| Work instruction |
Starting with the first line of the data that follows, transcribe every line verbatim until the line containing "Question: Which one is relaxed?" has been transcribed.

============

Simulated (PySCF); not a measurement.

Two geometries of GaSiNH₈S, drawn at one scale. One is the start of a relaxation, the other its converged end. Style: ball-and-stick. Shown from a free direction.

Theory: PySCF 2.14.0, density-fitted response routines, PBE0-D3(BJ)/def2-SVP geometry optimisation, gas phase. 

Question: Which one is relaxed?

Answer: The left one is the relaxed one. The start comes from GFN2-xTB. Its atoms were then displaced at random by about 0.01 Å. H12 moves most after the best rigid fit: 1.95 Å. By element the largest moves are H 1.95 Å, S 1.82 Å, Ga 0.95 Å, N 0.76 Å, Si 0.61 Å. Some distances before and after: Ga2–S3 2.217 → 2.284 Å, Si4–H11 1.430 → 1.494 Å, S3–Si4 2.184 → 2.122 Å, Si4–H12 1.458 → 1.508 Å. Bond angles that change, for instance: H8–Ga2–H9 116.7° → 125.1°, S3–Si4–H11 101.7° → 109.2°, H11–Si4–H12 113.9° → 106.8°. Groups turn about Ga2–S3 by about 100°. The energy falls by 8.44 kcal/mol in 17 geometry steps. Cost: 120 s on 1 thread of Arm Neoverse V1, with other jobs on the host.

============

| Result |
Simulated (PySCF); not a measurement.

Two geometries of GaSiNH₈S, drawn at one scale. One is the start of a relaxation, the other its converged end. Style: ball-and-stick. Shown from a free direction.

Theory: PySCF 2.14.0, density-fitted response routines, PBE0-D3(BJ)/def2-SVP geometry optimisation, gas phase. 

Question: Which one is relaxed?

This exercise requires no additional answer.